REQUIRED ACTION: Will you return, word for word, only the lines from the top of the data below down to and including the one with "### 2. Tighter thresholds"?

Top of DATA EXTRACT

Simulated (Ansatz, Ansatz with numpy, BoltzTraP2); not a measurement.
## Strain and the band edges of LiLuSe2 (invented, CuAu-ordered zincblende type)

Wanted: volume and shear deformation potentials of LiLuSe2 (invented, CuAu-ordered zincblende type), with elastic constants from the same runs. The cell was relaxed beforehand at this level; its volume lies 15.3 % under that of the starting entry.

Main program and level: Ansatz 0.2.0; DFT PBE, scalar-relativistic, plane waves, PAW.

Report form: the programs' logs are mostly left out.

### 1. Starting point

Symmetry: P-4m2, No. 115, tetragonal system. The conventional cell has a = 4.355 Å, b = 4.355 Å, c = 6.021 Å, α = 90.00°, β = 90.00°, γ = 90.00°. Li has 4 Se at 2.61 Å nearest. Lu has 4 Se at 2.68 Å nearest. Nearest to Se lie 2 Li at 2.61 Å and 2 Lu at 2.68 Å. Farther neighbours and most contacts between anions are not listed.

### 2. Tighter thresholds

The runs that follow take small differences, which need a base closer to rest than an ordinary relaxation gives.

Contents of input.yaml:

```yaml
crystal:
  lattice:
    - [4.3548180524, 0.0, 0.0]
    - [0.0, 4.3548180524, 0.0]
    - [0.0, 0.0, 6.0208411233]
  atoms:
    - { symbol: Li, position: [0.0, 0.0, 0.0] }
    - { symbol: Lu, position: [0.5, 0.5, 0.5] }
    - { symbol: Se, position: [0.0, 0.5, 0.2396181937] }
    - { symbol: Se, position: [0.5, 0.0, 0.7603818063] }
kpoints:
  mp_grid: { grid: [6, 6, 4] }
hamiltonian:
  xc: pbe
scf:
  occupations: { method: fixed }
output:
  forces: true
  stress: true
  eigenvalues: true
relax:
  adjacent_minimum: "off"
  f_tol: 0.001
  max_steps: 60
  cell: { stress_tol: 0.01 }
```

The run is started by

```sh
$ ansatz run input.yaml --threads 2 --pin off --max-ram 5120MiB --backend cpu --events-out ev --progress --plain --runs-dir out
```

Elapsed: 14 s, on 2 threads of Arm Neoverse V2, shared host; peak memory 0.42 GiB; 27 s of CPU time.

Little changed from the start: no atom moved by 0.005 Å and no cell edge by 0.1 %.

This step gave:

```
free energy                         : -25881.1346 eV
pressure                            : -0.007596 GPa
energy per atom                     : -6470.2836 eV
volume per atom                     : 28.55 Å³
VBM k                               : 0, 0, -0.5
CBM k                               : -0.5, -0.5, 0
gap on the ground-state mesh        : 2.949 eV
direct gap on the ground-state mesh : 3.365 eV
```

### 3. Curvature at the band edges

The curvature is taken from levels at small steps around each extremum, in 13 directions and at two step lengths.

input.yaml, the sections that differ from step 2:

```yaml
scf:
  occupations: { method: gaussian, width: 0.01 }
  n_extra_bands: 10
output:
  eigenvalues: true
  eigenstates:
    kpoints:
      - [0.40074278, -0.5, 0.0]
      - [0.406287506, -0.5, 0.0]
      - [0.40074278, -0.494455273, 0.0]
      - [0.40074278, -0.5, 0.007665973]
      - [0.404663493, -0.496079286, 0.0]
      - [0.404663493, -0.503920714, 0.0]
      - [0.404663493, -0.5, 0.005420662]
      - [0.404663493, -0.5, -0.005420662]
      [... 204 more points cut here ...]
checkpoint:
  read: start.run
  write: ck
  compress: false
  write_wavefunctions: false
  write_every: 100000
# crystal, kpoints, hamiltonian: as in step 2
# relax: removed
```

Bottom of DATA EXTRACT

RESULT:
Simulated (Ansatz, Ansatz with numpy, BoltzTraP2); not a measurement.
## Strain and the band edges of LiLuSe2 (invented, CuAu-ordered zincblende type)

Wanted: volume and shear deformation potentials of LiLuSe2 (invented, CuAu-ordered zincblende type), with elastic constants from the same runs. The cell was relaxed beforehand at this level; its volume lies 15.3 % under that of the starting entry.

Main program and level: Ansatz 0.2.0; DFT PBE, scalar-relativistic, plane waves, PAW.

Report form: the programs' logs are mostly left out.

### 1. Starting point

Symmetry: P-4m2, No. 115, tetragonal system. The conventional cell has a = 4.355 Å, b = 4.355 Å, c = 6.021 Å, α = 90.00°, β = 90.00°, γ = 90.00°. Li has 4 Se at 2.61 Å nearest. Lu has 4 Se at 2.68 Å nearest. Nearest to Se lie 2 Li at 2.61 Å and 2 Lu at 2.68 Å. Farther neighbours and most contacts between anions are not listed.

### 2. Tighter thresholds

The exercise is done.